» **Assigned task**
Exactly as they appear, copy the lines from the start of the entries below to the line containing "CH4FO2Si: 9 atoms, total", both ends included.

» **Input data**
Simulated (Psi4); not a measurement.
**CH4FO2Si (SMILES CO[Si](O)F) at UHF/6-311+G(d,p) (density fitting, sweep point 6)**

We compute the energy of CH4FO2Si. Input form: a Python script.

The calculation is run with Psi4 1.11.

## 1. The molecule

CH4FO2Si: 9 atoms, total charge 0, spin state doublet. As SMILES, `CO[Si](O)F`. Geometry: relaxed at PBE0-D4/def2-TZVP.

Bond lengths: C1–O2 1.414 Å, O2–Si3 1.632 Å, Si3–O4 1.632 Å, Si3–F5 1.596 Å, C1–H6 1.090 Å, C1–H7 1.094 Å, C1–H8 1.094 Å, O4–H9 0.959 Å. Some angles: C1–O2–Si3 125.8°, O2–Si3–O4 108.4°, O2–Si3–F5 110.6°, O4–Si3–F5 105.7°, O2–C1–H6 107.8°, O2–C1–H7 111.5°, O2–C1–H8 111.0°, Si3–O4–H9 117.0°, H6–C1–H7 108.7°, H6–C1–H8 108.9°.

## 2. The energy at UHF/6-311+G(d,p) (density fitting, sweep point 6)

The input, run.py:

» **Answer box**
Simulated (Psi4); not a measurement.
**CH4FO2Si (SMILES CO[Si](O)F) at UHF/6-311+G(d,p) (density fitting, sweep point 6)**

We compute the energy of CH4FO2Si. Input form: a Python script.

The calculation is run with Psi4 1.11.

## 1. The molecule

CH4FO2Si: 9 atoms, total charge 0, spin state doublet. As SMILES, `CO[Si](O)F`. Geometry: relaxed at PBE0-D4/def2-TZVP.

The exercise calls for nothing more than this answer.